**Dataset excerpts:**
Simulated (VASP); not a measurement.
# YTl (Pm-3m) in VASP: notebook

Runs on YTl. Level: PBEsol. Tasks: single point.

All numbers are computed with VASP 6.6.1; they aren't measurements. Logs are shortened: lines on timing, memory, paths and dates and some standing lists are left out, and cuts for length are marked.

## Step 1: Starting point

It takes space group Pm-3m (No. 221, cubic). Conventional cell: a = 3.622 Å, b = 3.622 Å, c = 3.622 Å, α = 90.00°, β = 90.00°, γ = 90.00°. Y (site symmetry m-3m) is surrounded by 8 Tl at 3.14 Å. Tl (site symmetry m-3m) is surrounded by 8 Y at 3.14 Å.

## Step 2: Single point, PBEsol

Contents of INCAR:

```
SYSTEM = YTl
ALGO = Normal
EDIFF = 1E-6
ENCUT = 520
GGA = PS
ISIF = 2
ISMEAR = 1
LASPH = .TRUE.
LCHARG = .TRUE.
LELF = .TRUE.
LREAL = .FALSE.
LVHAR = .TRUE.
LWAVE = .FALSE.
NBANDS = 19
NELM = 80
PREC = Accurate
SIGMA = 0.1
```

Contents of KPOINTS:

**Work instruction:**
Could you transcribe the entries above word for word, from the line with "All numbers are" down to the line with "## Step 1: Starting point", keeping both?

**Your solution:**
All numbers are computed with VASP 6.6.1; they aren't measurements. Logs are shortened: lines on timing, memory, paths and dates and some standing lists are left out, and cuts for length are marked.

## Step 1: Starting point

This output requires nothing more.